Excerpted data
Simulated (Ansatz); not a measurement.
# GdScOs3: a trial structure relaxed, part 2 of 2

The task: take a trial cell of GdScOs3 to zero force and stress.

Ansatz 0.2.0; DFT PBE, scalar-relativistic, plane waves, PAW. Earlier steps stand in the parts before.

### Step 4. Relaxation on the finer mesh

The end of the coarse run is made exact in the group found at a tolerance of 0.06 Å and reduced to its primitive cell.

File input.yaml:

Required action
Having read the entries above, set each one down again exactly.

Task output
Simulated (Ansatz); not a measurement.
# GdScOs3: a trial structure relaxed, part 2 of 2

The task: take a trial cell of GdScOs3 to zero force and stress.

Ansatz 0.2.0; DFT PBE, scalar-relativistic, plane waves, PAW. Earlier steps stand in the parts before.

### Step 4. Relaxation on the finer mesh

The end of the coarse run is made exact in the group found at a tolerance of 0.06 Å and reduced to its primitive cell.

File input.yaml:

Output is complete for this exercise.